DATA EXTRACT -
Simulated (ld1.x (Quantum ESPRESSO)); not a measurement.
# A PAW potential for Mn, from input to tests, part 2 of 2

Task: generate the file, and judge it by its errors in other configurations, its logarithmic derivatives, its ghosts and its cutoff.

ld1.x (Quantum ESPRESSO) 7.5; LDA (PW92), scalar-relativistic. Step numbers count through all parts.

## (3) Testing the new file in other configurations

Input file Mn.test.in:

ACTION ITEM - Copy every record exactly.

TASK RESPONSE -
Simulated (ld1.x (Quantum ESPRESSO)); not a measurement.
# A PAW potential for Mn, from input to tests, part 2 of 2

Task: generate the file, and judge it by its errors in other configurations, its logarithmic derivatives, its ghosts and its cutoff.

ld1.x (Quantum ESPRESSO) 7.5; LDA (PW92), scalar-relativistic. Step numbers count through all parts.

## (3) Testing the new file in other configurations

Input file Mn.test.in:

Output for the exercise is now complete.